__________________________________________________

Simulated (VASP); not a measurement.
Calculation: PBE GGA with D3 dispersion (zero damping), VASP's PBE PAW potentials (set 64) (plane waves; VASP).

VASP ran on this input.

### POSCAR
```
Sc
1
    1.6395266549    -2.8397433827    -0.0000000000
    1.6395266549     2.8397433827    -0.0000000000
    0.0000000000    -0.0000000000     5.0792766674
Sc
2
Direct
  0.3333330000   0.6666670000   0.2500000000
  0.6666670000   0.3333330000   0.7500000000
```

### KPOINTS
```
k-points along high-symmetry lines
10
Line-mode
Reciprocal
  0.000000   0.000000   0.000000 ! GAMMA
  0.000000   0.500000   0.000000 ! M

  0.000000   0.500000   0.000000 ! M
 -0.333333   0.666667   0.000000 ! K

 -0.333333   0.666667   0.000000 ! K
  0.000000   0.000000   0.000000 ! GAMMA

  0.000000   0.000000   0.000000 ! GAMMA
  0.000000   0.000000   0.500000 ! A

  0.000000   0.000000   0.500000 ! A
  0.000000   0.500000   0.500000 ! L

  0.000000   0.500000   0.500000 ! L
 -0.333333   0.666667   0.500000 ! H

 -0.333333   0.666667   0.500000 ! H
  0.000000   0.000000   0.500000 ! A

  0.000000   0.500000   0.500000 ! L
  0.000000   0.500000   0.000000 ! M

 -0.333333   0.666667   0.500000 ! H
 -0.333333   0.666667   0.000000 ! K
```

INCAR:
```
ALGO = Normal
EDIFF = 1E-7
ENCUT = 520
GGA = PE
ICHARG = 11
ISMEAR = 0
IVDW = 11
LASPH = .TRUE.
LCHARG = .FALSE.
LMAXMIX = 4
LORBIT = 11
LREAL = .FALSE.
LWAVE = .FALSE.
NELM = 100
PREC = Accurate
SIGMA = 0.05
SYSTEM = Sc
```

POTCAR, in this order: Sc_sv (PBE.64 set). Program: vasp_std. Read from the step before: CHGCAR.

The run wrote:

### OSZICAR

__________________________________________________

Work instruction> Exactly as written, reproduce the lines of the data above from the first line through the line where "### KPOINTS" appears.

Answer area>
Simulated (VASP); not a measurement.
Calculation: PBE GGA with D3 dispersion (zero damping), VASP's PBE PAW potentials (set 64) (plane waves; VASP).

VASP ran on this input.

### POSCAR
```
Sc
1
    1.6395266549    -2.8397433827    -0.0000000000
    1.6395266549     2.8397433827    -0.0000000000
    0.0000000000    -0.0000000000     5.0792766674
Sc
2
Direct
  0.3333330000   0.6666670000   0.2500000000
  0.6666670000   0.3333330000   0.7500000000
```

### KPOINTS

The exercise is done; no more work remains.